Each line from the opening of the records that follow to the line with "Program: GPAW 26.7.0." needs to be written out exactly. Add nothing.

★ ★ ★ ★
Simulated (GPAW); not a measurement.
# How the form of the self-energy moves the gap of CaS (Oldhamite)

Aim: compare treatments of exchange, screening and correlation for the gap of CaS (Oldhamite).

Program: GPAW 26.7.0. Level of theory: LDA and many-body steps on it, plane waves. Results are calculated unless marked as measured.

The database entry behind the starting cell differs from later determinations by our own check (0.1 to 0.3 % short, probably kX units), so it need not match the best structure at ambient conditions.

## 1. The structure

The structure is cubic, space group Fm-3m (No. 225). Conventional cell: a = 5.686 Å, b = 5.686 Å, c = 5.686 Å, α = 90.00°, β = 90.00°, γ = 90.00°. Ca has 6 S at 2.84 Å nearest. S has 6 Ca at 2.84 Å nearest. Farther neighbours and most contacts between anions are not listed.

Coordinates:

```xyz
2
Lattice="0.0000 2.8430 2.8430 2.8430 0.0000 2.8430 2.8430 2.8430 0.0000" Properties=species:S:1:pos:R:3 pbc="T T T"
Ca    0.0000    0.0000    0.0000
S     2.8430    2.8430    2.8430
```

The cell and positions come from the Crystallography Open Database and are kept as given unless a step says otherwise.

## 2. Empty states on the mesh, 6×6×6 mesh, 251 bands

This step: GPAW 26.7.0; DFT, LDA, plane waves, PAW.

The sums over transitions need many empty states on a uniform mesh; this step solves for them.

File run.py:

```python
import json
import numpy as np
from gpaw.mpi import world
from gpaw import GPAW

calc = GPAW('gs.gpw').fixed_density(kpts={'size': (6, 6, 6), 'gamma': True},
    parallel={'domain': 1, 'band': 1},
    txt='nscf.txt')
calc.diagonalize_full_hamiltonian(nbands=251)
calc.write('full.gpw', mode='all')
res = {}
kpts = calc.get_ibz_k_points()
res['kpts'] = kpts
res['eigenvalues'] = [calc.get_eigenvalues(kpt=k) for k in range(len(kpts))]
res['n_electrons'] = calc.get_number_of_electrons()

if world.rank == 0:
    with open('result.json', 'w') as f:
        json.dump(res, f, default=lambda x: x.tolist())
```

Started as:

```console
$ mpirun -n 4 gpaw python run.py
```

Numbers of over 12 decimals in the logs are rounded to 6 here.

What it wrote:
★ ★ ★ ★

Exercise solution →
Simulated (GPAW); not a measurement.
# How the form of the self-energy moves the gap of CaS (Oldhamite)

Aim: compare treatments of exchange, screening and correlation for the gap of CaS (Oldhamite).

Program: GPAW 26.7.0. Level of theory: LDA and many-body steps on it, plane waves. Results are calculated unless marked as measured.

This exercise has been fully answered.